───── EXCERPTED DATA ─────

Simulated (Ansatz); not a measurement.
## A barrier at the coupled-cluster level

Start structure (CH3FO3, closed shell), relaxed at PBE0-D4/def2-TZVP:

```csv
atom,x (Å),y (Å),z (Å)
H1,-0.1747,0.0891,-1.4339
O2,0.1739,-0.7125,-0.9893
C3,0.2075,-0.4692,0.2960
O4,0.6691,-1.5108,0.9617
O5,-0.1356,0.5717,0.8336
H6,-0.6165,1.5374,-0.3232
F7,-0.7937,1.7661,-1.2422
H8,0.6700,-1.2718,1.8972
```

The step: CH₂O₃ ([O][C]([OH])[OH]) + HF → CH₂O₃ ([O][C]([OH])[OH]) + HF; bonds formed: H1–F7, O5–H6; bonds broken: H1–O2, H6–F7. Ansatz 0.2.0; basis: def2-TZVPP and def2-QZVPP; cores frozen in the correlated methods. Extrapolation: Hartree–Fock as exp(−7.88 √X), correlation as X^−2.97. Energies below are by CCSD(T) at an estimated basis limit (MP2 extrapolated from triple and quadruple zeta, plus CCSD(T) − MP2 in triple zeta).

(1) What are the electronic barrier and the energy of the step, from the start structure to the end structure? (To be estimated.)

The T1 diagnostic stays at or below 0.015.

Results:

─────

_ACTION ITEM_: Of the entries above, transcribe exactly those lines that fall between the line containing "## A barrier at the coupled-cluster level" and the line containing "The T1 diagnostic stays at or below 0.015.", together with those two lines.

_TASK RESULT_:
## A barrier at the coupled-cluster level

Start structure (CH3FO3, closed shell), relaxed at PBE0-D4/def2-TZVP:

```csv
atom,x (Å),y (Å),z (Å)
H1,-0.1747,0.0891,-1.4339
O2,0.1739,-0.7125,-0.9893
C3,0.2075,-0.4692,0.2960
O4,0.6691,-1.5108,0.9617
O5,-0.1356,0.5717,0.8336
H6,-0.6165,1.5374,-0.3232
F7,-0.7937,1.7661,-1.2422
H8,0.6700,-1.2718,1.8972
```

The step: CH₂O₃ ([O][C]([OH])[OH]) + HF → CH₂O₃ ([O][C]([OH])[OH]) + HF; bonds formed: H1–F7, O5–H6; bonds broken: H1–O2, H6–F7. Ansatz 0.2.0; basis: def2-TZVPP and def2-QZVPP; cores frozen in the correlated methods. Extrapolation: Hartree–Fock as exp(−7.88 √X), correlation as X^−2.97. Energies below are by CCSD(T) at an estimated basis limit (MP2 extrapolated from triple and quadruple zeta, plus CCSD(T) − MP2 in triple zeta).

(1) What are the electronic barrier and the energy of the step, from the start structure to the end structure? (To be estimated.)

The T1 diagnostic stays at or below 0.015.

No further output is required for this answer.